*** Records supplied ***

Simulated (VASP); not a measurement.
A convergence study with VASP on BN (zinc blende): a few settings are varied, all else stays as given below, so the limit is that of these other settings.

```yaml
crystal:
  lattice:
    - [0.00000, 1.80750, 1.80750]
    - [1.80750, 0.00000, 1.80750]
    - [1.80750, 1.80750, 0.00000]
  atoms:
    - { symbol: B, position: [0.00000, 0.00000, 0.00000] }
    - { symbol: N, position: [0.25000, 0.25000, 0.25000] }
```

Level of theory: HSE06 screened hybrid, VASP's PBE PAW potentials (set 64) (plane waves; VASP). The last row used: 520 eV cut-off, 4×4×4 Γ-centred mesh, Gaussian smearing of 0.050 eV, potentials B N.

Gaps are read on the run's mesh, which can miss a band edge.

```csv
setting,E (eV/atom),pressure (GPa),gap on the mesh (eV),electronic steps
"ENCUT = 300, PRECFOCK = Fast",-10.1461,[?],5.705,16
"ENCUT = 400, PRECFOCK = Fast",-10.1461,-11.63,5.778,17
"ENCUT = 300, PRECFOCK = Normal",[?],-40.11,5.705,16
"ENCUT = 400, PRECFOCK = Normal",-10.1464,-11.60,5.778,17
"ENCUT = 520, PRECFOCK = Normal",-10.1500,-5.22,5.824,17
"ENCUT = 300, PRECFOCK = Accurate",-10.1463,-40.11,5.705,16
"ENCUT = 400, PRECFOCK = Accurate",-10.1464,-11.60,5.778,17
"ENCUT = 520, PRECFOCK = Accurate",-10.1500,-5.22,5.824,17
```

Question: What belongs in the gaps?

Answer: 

*** End of Records supplied ***

Give back the complete material verbatim.

Simulated (VASP); not a measurement.
A convergence study with VASP on BN (zinc blende): a few settings are varied, all else stays as given below, so the limit is that of these other settings.

```yaml
crystal:
  lattice:
    - [0.00000, 1.80750, 1.80750]
    - [1.80750, 0.00000, 1.80750]
    - [1.80750, 1.80750, 0.00000]
  atoms:
    - { symbol: B, position: [0.00000, 0.00000, 0.00000] }
    - { symbol: N, position: [0.25000, 0.25000, 0.25000] }
```

Level of theory: HSE06 screened hybrid, VASP's PBE PAW potentials (set 64) (plane waves; VASP). The last row used: 520 eV cut-off, 4×4×4 Γ-centred mesh, Gaussian smearing of 0.050 eV, potentials B N.

Gaps are read on the run's mesh, which can miss a band edge.

```csv
setting,E (eV/atom),pressure (GPa),gap on the mesh (eV),electronic steps
"ENCUT = 300, PRECFOCK = Fast",-10.1461,[?],5.705,16
"ENCUT = 400, PRECFOCK = Fast",-10.1461,-11.63,5.778,17
"ENCUT = 300, PRECFOCK = Normal",[?],-40.11,5.705,16
"ENCUT = 400, PRECFOCK = Normal",-10.1464,-11.60,5.778,17
"ENCUT = 520, PRECFOCK = Normal",-10.1500,-5.22,5.824,17
"ENCUT = 300, PRECFOCK = Accurate",-10.1463,-40.11,5.705,16
"ENCUT = 400, PRECFOCK = Accurate",-10.1464,-11.60,5.778,17
"ENCUT = 520, PRECFOCK = Accurate",-10.1500,-5.22,5.824,17
```

Question: What belongs in the gaps?

Answer: 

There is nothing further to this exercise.